→ **TASK ITEM**
Each line from the beginning of the data below through the line containing "# Co2Sb2S2, PBEsol" should be repeated exactly, please.

→ **DATASET ENTRIES**
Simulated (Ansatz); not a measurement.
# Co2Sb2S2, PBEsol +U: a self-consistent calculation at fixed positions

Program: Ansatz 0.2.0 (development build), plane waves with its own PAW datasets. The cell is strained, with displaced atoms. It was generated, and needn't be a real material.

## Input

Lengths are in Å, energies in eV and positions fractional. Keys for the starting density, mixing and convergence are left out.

→ **EXERCISE SOLUTION**
Simulated (Ansatz); not a measurement.
# Co2Sb2S2, PBEsol +U: a self-consistent calculation at fixed positions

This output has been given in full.